The records below need copying. Match each line exactly.

══════════

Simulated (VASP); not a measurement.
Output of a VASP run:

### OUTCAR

══════════

### [ANSWER AREA]
Simulated (VASP); not a measurement.
Output of a VASP run:

### OUTCAR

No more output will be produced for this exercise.